__Assigned task__: Below are the entries. Transcribe exactly the lines from the one with "1 | 3.794 | -6.83 | -13.9 |" through the one with "-5.03 | 6.81 |", ends included, and leave out all others.

·····
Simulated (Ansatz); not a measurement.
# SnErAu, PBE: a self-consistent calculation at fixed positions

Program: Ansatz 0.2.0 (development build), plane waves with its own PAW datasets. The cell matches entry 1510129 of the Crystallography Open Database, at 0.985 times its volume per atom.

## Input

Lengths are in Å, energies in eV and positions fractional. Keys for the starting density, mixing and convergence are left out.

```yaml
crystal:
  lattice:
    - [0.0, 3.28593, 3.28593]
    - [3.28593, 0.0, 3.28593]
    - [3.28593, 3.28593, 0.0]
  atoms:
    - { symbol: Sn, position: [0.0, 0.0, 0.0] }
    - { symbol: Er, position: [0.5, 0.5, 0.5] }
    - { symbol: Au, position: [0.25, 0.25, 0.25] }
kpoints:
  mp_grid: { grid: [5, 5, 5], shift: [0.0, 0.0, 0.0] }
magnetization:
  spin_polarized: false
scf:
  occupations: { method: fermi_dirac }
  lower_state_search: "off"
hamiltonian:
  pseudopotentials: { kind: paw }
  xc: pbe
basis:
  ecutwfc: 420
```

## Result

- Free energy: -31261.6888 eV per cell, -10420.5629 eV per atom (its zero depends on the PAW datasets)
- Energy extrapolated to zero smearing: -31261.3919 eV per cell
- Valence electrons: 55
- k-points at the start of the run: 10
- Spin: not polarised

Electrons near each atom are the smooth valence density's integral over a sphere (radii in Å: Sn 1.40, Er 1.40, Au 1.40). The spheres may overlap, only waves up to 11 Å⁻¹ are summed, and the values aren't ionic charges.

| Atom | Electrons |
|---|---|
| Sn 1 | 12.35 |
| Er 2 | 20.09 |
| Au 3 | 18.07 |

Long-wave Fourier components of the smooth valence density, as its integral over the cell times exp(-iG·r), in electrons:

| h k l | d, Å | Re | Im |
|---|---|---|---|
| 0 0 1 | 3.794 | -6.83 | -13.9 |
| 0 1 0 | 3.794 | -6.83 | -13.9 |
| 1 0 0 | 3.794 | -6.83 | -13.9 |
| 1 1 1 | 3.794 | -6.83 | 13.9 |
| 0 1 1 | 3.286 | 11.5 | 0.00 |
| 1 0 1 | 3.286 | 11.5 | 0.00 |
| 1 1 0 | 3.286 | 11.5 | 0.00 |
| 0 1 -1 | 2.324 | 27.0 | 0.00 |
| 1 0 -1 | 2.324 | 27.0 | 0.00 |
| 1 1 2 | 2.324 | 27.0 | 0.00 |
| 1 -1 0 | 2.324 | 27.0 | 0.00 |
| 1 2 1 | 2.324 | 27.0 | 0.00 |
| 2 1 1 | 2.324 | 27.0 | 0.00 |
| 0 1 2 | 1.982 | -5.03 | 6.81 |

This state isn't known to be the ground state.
·····

__Your response__:
| 0 0 1 | 3.794 | -6.83 | -13.9 |
| 0 1 0 | 3.794 | -6.83 | -13.9 |
| 1 0 0 | 3.794 | -6.83 | -13.9 |
| 1 1 1 | 3.794 | -6.83 | 13.9 |
| 0 1 1 | 3.286 | 11.5 | 0.00 |
| 1 0 1 | 3.286 | 11.5 | 0.00 |
| 1 1 0 | 3.286 | 11.5 | 0.00 |
| 0 1 -1 | 2.324 | 27.0 | 0.00 |
| 1 0 -1 | 2.324 | 27.0 | 0.00 |
| 1 1 2 | 2.324 | 27.0 | 0.00 |
| 1 -1 0 | 2.324 | 27.0 | 0.00 |
| 1 2 1 | 2.324 | 27.0 | 0.00 |
| 2 1 1 | 2.324 | 27.0 | 0.00 |
| 0 1 2 | 1.982 | -5.03 | 6.81 |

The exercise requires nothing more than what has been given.